Assigned task: For the records below, output each line exactly as it appears, from the first through the line with "Relaxed cell: I4/mcm, a".

Supplied records:
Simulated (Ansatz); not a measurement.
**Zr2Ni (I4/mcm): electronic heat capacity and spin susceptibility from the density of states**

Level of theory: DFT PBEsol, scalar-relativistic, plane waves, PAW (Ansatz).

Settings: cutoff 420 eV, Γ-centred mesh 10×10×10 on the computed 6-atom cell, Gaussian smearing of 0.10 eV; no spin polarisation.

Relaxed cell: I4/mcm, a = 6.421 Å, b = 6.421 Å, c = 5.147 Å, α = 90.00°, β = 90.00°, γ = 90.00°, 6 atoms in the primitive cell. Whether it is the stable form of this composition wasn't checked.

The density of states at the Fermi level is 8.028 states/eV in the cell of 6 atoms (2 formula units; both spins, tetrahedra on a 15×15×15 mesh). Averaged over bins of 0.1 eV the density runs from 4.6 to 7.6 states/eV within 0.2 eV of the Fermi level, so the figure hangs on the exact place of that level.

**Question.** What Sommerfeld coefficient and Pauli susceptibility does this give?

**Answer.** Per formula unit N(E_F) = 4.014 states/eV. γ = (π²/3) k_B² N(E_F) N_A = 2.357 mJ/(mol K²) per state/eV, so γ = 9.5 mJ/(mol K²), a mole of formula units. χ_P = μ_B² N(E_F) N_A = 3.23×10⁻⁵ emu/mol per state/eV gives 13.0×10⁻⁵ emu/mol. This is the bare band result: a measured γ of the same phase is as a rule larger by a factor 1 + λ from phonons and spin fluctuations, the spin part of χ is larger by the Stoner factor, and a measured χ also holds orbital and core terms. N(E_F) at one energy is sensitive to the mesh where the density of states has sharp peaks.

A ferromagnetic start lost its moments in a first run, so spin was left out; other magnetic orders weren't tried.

Written solution:
Simulated (Ansatz); not a measurement.
**Zr2Ni (I4/mcm): electronic heat capacity and spin susceptibility from the density of states**

Level of theory: DFT PBEsol, scalar-relativistic, plane waves, PAW (Ansatz).

Settings: cutoff 420 eV, Γ-centred mesh 10×10×10 on the computed 6-atom cell, Gaussian smearing of 0.10 eV; no spin polarisation.

Relaxed cell: I4/mcm, a = 6.421 Å, b = 6.421 Å, c = 5.147 Å, α = 90.00°, β = 90.00°, γ = 90.00°, 6 atoms in the primitive cell. Whether it is the stable form of this composition wasn't checked.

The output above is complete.